◆ **Provided data**:
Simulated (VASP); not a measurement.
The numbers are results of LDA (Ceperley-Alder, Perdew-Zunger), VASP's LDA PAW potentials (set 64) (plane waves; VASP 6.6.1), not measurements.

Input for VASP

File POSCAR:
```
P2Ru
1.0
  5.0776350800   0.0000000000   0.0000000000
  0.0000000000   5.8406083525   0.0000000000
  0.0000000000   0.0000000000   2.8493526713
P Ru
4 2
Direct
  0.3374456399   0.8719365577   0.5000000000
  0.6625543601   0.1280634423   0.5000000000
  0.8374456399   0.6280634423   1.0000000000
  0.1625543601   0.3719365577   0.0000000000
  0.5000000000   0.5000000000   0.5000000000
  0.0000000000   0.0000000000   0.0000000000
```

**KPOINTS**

◆ **Work task**: Set the data down again in full, exactly as given.

◆ **Response area**:
Simulated (VASP); not a measurement.
The numbers are results of LDA (Ceperley-Alder, Perdew-Zunger), VASP's LDA PAW potentials (set 64) (plane waves; VASP 6.6.1), not measurements.

Input for VASP

File POSCAR:
```
P2Ru
1.0
  5.0776350800   0.0000000000   0.0000000000
  0.0000000000   5.8406083525   0.0000000000
  0.0000000000   0.0000000000   2.8493526713
P Ru
4 2
Direct
  0.3374456399   0.8719365577   0.5000000000
  0.6625543601   0.1280634423   0.5000000000
  0.8374456399   0.6280634423   1.0000000000
  0.1625543601   0.3719365577   0.0000000000
  0.5000000000   0.5000000000   0.5000000000
  0.0000000000   0.0000000000   0.0000000000
```

**KPOINTS**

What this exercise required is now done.